Repeat the entries below exactly. Begin with the first line and end with the line that contains "(3) 24.12 Å³/atom.".

-- Input data follows --
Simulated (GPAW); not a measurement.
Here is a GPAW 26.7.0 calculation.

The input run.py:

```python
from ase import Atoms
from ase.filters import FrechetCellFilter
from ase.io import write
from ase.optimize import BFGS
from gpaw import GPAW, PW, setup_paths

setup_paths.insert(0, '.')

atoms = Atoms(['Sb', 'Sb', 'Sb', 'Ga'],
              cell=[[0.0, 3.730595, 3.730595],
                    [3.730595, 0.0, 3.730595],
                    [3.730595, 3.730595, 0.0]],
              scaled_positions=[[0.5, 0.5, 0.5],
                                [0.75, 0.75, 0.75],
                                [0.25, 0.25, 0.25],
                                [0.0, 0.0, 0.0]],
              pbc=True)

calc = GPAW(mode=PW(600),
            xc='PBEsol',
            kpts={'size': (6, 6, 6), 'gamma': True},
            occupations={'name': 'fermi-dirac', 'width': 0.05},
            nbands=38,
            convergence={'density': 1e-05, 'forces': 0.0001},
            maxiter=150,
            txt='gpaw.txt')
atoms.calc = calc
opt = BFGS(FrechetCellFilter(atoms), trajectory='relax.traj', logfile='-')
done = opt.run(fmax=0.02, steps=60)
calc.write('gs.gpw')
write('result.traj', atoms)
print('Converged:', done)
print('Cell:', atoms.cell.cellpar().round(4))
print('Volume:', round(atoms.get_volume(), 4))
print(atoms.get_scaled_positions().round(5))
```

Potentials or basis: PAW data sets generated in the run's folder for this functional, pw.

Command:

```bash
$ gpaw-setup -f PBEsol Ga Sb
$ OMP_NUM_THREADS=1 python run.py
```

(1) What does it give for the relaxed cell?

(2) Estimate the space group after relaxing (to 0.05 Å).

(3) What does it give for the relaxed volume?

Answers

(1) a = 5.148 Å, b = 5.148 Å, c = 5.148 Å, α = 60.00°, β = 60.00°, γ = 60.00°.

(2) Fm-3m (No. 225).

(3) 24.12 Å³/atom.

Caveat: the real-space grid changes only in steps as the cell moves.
-- Input data concluded --

## Response area
Simulated (GPAW); not a measurement.
Here is a GPAW 26.7.0 calculation.

The input run.py:

```python
from ase import Atoms
from ase.filters import FrechetCellFilter
from ase.io import write
from ase.optimize import BFGS
from gpaw import GPAW, PW, setup_paths

setup_paths.insert(0, '.')

atoms = Atoms(['Sb', 'Sb', 'Sb', 'Ga'],
              cell=[[0.0, 3.730595, 3.730595],
                    [3.730595, 0.0, 3.730595],
                    [3.730595, 3.730595, 0.0]],
              scaled_positions=[[0.5, 0.5, 0.5],
                                [0.75, 0.75, 0.75],
                                [0.25, 0.25, 0.25],
                                [0.0, 0.0, 0.0]],
              pbc=True)

calc = GPAW(mode=PW(600),
            xc='PBEsol',
            kpts={'size': (6, 6, 6), 'gamma': True},
            occupations={'name': 'fermi-dirac', 'width': 0.05},
            nbands=38,
            convergence={'density': 1e-05, 'forces': 0.0001},
            maxiter=150,
            txt='gpaw.txt')
atoms.calc = calc
opt = BFGS(FrechetCellFilter(atoms), trajectory='relax.traj', logfile='-')
done = opt.run(fmax=0.02, steps=60)
calc.write('gs.gpw')
write('result.traj', atoms)
print('Converged:', done)
print('Cell:', atoms.cell.cellpar().round(4))
print('Volume:', round(atoms.get_volume(), 4))
print(atoms.get_scaled_positions().round(5))
```

Potentials or basis: PAW data sets generated in the run's folder for this functional, pw.

Command:

```bash
$ gpaw-setup -f PBEsol Ga Sb
$ OMP_NUM_THREADS=1 python run.py
```

(1) What does it give for the relaxed cell?

(2) Estimate the space group after relaxing (to 0.05 Å).

(3) What does it give for the relaxed volume?

Answers

(1) a = 5.148 Å, b = 5.148 Å, c = 5.148 Å, α = 60.00°, β = 60.00°, γ = 60.00°.

(2) Fm-3m (No. 225).

(3) 24.12 Å³/atom.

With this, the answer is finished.